_Brief_:
Give back each line of the data exactly.

[Material supplied — start]

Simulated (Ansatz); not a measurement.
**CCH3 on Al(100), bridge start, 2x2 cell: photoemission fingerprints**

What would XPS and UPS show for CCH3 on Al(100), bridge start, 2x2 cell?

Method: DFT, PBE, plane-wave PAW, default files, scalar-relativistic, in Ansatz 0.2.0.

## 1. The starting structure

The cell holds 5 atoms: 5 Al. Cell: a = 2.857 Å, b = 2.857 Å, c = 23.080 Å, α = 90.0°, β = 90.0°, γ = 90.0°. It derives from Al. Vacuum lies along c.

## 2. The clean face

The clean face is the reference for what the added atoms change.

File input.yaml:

[Material supplied — finish]

_Written response_:
Simulated (Ansatz); not a measurement.
**CCH3 on Al(100), bridge start, 2x2 cell: photoemission fingerprints**

What would XPS and UPS show for CCH3 on Al(100), bridge start, 2x2 cell?

Method: DFT, PBE, plane-wave PAW, default files, scalar-relativistic, in Ansatz 0.2.0.

## 1. The starting structure

The cell holds 5 atoms: 5 Al. Cell: a = 2.857 Å, b = 2.857 Å, c = 23.080 Å, α = 90.0°, β = 90.0°, γ = 90.0°. It derives from Al. Vacuum lies along c.

## 2. The clean face

The clean face is the reference for what the added atoms change.

File input.yaml:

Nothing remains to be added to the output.